• [Record excerpts]:

↓

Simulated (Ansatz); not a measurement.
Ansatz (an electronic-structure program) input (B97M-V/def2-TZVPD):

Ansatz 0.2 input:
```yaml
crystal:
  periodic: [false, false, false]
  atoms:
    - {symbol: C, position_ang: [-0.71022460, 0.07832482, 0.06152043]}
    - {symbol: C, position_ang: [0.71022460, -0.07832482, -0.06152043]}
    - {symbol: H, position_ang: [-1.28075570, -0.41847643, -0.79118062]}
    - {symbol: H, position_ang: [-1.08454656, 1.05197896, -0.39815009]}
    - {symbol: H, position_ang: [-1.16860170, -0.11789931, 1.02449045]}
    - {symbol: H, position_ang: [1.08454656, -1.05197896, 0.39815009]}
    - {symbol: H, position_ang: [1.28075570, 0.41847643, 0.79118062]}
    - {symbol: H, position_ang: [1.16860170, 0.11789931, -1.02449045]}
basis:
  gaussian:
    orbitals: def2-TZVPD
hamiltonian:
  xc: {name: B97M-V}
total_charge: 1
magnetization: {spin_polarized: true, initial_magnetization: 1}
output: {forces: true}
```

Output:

↑

• [Task item]:
Retype the entries one by one, exactly.

• [Written reply]:
Simulated (Ansatz); not a measurement.
Ansatz (an electronic-structure program) input (B97M-V/def2-TZVPD):

Ansatz 0.2 input:
```yaml
crystal:
  periodic: [false, false, false]
  atoms:
    - {symbol: C, position_ang: [-0.71022460, 0.07832482, 0.06152043]}
    - {symbol: C, position_ang: [0.71022460, -0.07832482, -0.06152043]}
    - {symbol: H, position_ang: [-1.28075570, -0.41847643, -0.79118062]}
    - {symbol: H, position_ang: [-1.08454656, 1.05197896, -0.39815009]}
    - {symbol: H, position_ang: [-1.16860170, -0.11789931, 1.02449045]}
    - {symbol: H, position_ang: [1.08454656, -1.05197896, 0.39815009]}
    - {symbol: H, position_ang: [1.28075570, 0.41847643, 0.79118062]}
    - {symbol: H, position_ang: [1.16860170, 0.11789931, -1.02449045]}
basis:
  gaussian:
    orbitals: def2-TZVPD
hamiltonian:
  xc: {name: B97M-V}
total_charge: 1
magnetization: {spin_polarized: true, initial_magnetization: 1}
output: {forces: true}
```

Output:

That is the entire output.